BEGIN Dataset content
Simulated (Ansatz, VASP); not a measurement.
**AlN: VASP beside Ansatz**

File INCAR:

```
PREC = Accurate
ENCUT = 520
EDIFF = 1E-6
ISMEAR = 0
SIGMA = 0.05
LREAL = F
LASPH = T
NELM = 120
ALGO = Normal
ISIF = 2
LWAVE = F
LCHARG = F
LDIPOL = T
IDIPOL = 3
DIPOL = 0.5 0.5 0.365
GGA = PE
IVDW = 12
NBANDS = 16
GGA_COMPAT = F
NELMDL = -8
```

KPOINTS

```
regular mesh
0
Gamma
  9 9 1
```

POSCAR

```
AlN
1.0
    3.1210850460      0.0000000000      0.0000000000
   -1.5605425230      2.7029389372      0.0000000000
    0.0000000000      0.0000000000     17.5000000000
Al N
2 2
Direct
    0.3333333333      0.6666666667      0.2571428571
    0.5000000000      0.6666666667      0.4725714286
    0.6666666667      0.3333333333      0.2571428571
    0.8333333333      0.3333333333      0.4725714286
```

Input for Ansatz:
END Dataset content

> _Exercise_
The listing above is to be transcribed exactly. Include every line.

> _Response_
Simulated (Ansatz, VASP); not a measurement.
**AlN: VASP beside Ansatz**

File INCAR:

```
PREC = Accurate
ENCUT = 520
EDIFF = 1E-6
ISMEAR = 0
SIGMA = 0.05
LREAL = F
LASPH = T
NELM = 120
ALGO = Normal
ISIF = 2
LWAVE = F
LCHARG = F
LDIPOL = T
IDIPOL = 3
DIPOL = 0.5 0.5 0.365
GGA = PE
IVDW = 12
NBANDS = 16
GGA_COMPAT = F
NELMDL = -8
```

KPOINTS

```
regular mesh
0
Gamma
  9 9 1
```

POSCAR

```
AlN
1.0
    3.1210850460      0.0000000000      0.0000000000
   -1.5605425230      2.7029389372      0.0000000000
    0.0000000000      0.0000000000     17.5000000000
Al N
2 2
Direct
    0.3333333333      0.6666666667      0.2571428571
    0.5000000000      0.6666666667      0.4725714286
    0.6666666667      0.3333333333      0.2571428571
    0.8333333333      0.3333333333      0.4725714286
```

Input for Ansatz:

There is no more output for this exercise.